::::::

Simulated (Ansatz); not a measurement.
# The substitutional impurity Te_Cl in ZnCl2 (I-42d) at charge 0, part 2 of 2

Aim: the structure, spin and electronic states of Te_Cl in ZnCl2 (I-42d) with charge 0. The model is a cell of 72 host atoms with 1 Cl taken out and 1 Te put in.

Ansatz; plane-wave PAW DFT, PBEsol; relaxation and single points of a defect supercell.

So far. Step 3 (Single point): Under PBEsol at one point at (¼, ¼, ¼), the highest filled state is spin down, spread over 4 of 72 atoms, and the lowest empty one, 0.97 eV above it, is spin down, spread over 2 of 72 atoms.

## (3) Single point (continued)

::::::

▶ [REQUIREMENT] The listing above needs to be retyped. Reproduce every line exactly.

▶ [RESPONSE AREA]
Simulated (Ansatz); not a measurement.
# The substitutional impurity Te_Cl in ZnCl2 (I-42d) at charge 0, part 2 of 2

Aim: the structure, spin and electronic states of Te_Cl in ZnCl2 (I-42d) with charge 0. The model is a cell of 72 host atoms with 1 Cl taken out and 1 Te put in.

Ansatz; plane-wave PAW DFT, PBEsol; relaxation and single points of a defect supercell.

So far. Step 3 (Single point): Under PBEsol at one point at (¼, ¼, ¼), the highest filled state is spin down, spread over 4 of 72 atoms, and the lowest empty one, 0.97 eV above it, is spin down, spread over 2 of 72 atoms.

## (3) Single point (continued)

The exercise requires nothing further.